*Work request*
Could you restate word for word every line of the records below, from the first one to the one holding "4.95 5.52 |"?

* * * * *

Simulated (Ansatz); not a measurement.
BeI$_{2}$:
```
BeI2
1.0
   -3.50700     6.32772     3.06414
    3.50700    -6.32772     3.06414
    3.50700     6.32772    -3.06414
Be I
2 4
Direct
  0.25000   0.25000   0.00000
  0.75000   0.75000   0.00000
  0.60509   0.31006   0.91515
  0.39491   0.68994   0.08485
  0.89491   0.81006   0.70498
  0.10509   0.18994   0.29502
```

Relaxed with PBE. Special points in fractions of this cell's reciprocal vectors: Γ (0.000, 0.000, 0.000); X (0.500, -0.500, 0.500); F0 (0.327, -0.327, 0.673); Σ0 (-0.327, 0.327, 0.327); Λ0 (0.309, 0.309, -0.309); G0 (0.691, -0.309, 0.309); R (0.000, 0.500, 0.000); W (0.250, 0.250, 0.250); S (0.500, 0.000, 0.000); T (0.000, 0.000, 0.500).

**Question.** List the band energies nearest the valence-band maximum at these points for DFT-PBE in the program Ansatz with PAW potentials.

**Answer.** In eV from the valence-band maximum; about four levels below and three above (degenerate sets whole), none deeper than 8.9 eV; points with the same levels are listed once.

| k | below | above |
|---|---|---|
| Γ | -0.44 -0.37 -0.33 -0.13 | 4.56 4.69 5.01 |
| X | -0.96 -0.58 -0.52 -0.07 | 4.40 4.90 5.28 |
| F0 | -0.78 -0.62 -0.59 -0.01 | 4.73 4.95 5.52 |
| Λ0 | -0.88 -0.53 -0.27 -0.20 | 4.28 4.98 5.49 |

* * * * *

*Response area*
Simulated (Ansatz); not a measurement.
BeI$_{2}$:
```
BeI2
1.0
   -3.50700     6.32772     3.06414
    3.50700    -6.32772     3.06414
    3.50700     6.32772    -3.06414
Be I
2 4
Direct
  0.25000   0.25000   0.00000
  0.75000   0.75000   0.00000
  0.60509   0.31006   0.91515
  0.39491   0.68994   0.08485
  0.89491   0.81006   0.70498
  0.10509   0.18994   0.29502
```

Relaxed with PBE. Special points in fractions of this cell's reciprocal vectors: Γ (0.000, 0.000, 0.000); X (0.500, -0.500, 0.500); F0 (0.327, -0.327, 0.673); Σ0 (-0.327, 0.327, 0.327); Λ0 (0.309, 0.309, -0.309); G0 (0.691, -0.309, 0.309); R (0.000, 0.500, 0.000); W (0.250, 0.250, 0.250); S (0.500, 0.000, 0.000); T (0.000, 0.000, 0.500).

**Question.** List the band energies nearest the valence-band maximum at these points for DFT-PBE in the program Ansatz with PAW potentials.

**Answer.** In eV from the valence-band maximum; about four levels below and three above (degenerate sets whole), none deeper than 8.9 eV; points with the same levels are listed once.

| k | below | above |
|---|---|---|
| Γ | -0.44 -0.37 -0.33 -0.13 | 4.56 4.69 5.01 |
| X | -0.96 -0.58 -0.52 -0.07 | 4.40 4.90 5.28 |
| F0 | -0.78 -0.62 -0.59 -0.01 | 4.73 4.95 5.52 |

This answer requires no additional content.